**Data:**
- - -
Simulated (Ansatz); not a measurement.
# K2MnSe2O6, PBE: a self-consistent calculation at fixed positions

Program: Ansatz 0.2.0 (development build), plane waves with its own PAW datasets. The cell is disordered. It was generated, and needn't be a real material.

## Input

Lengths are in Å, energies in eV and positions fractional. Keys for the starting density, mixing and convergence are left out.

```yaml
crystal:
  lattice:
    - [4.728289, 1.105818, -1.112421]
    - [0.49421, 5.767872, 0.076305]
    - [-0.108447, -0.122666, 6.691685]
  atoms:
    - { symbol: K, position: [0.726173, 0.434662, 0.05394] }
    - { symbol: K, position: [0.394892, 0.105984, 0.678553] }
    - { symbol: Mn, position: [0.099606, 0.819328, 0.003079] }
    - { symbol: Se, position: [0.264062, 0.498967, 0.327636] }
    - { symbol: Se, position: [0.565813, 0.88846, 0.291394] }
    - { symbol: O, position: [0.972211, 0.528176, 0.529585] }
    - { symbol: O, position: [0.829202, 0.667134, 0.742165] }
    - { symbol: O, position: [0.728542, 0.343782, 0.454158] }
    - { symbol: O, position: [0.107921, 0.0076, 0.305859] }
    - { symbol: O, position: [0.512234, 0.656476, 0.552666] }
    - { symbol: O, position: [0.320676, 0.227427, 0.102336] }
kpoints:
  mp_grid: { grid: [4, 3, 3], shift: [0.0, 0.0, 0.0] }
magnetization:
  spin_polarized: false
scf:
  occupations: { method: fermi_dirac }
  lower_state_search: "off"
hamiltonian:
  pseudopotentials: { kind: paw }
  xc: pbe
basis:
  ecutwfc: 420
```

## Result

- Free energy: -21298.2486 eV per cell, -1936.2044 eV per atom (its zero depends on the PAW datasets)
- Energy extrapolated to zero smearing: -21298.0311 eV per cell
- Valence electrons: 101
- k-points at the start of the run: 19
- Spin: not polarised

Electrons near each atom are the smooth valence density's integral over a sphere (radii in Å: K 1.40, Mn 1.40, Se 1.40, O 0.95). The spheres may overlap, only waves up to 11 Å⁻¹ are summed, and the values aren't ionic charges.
- - -

**Required action:**
Exact copies of the lines from the start of the data up to the line holding "- Spin: not polarised", both included, are all that is needed.

**Your response:**
Simulated (Ansatz); not a measurement.
# K2MnSe2O6, PBE: a self-consistent calculation at fixed positions

Program: Ansatz 0.2.0 (development build), plane waves with its own PAW datasets. The cell is disordered. It was generated, and needn't be a real material.

## Input

Lengths are in Å, energies in eV and positions fractional. Keys for the starting density, mixing and convergence are left out.

```yaml
crystal:
  lattice:
    - [4.728289, 1.105818, -1.112421]
    - [0.49421, 5.767872, 0.076305]
    - [-0.108447, -0.122666, 6.691685]
  atoms:
    - { symbol: K, position: [0.726173, 0.434662, 0.05394] }
    - { symbol: K, position: [0.394892, 0.105984, 0.678553] }
    - { symbol: Mn, position: [0.099606, 0.819328, 0.003079] }
    - { symbol: Se, position: [0.264062, 0.498967, 0.327636] }
    - { symbol: Se, position: [0.565813, 0.88846, 0.291394] }
    - { symbol: O, position: [0.972211, 0.528176, 0.529585] }
    - { symbol: O, position: [0.829202, 0.667134, 0.742165] }
    - { symbol: O, position: [0.728542, 0.343782, 0.454158] }
    - { symbol: O, position: [0.107921, 0.0076, 0.305859] }
    - { symbol: O, position: [0.512234, 0.656476, 0.552666] }
    - { symbol: O, position: [0.320676, 0.227427, 0.102336] }
kpoints:
  mp_grid: { grid: [4, 3, 3], shift: [0.0, 0.0, 0.0] }
magnetization:
  spin_polarized: false
scf:
  occupations: { method: fermi_dirac }
  lower_state_search: "off"
hamiltonian:
  pseudopotentials: { kind: paw }
  xc: pbe
basis:
  ecutwfc: 420
```

## Result

- Free energy: -21298.2486 eV per cell, -1936.2044 eV per atom (its zero depends on the PAW datasets)
- Energy extrapolated to zero smearing: -21298.0311 eV per cell
- Valence electrons: 101
- k-points at the start of the run: 19
- Spin: not polarised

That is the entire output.